● **WORK ITEM**: Once the line containing "### Step 16. Relaxation, 15 atoms, units 5" is found in the entries below, restate it and each following line word for word, stopping after the line containing "This step: plane-wave".

● **EXTRACTED DATA**:
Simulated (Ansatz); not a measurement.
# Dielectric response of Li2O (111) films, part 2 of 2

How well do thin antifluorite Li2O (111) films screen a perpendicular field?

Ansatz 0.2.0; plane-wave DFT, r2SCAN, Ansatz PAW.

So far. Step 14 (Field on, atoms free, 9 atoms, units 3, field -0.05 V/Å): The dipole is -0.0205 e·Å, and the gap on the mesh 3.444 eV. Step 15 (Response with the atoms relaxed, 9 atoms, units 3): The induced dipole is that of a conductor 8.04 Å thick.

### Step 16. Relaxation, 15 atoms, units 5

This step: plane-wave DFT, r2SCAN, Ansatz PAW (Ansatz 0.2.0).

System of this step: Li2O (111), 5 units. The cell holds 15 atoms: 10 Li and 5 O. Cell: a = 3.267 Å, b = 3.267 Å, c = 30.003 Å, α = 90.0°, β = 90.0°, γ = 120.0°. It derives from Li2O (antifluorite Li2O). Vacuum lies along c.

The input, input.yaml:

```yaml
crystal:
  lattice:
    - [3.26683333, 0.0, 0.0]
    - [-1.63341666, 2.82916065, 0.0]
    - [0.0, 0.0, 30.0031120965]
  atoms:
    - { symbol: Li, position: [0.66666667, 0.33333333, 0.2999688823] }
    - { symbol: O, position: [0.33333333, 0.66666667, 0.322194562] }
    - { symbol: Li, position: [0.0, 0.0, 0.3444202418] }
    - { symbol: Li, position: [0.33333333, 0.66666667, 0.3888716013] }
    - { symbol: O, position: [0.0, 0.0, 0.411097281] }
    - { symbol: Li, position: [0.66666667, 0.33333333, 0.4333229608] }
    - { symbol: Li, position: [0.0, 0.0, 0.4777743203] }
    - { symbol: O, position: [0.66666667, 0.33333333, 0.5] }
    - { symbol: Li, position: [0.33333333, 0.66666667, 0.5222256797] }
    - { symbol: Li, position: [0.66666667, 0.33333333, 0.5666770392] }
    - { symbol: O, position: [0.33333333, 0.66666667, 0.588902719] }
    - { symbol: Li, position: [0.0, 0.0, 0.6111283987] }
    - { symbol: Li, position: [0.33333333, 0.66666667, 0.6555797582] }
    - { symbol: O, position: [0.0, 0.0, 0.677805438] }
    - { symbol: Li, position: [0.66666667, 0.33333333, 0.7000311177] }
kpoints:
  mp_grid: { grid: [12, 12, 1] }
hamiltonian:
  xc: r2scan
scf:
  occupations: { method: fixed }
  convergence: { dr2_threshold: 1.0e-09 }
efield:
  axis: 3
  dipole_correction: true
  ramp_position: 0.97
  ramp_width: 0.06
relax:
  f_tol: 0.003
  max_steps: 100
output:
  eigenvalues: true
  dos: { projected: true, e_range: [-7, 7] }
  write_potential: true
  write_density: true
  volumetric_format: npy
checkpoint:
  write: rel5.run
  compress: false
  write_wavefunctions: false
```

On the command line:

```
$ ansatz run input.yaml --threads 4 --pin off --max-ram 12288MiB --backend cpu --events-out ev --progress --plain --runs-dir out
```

● **RESPONSE AREA**:
### Step 16. Relaxation, 15 atoms, units 5

This step: plane-wave DFT, r2SCAN, Ansatz PAW (Ansatz 0.2.0).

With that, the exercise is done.